Records provided:
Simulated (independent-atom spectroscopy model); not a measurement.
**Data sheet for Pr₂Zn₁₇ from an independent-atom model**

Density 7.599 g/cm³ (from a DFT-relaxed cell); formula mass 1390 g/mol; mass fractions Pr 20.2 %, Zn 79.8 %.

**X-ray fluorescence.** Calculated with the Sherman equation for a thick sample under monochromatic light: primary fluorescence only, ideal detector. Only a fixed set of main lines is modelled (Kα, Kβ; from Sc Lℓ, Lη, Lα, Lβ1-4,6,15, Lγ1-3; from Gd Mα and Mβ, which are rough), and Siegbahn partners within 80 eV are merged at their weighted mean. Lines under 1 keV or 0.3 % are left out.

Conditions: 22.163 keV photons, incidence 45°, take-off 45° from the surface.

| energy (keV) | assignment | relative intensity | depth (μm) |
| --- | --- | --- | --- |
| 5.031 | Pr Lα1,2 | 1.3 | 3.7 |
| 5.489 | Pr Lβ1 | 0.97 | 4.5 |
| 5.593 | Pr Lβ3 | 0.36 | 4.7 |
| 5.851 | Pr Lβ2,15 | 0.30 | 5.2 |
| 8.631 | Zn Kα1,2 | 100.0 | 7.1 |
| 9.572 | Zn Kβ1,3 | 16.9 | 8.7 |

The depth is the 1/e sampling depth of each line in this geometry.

Requirement:
Output only an exact transcription of the lines above from the one with "0.36 | 4.7 |" up to and including the one with "16.9 | 8.7 |".

Answer area:
| 5.593 | Pr Lβ3 | 0.36 | 4.7 |
| 5.851 | Pr Lβ2,15 | 0.30 | 5.2 |
| 8.631 | Zn Kα1,2 | 100.0 | 7.1 |
| 9.572 | Zn Kβ1,3 | 16.9 | 8.7 |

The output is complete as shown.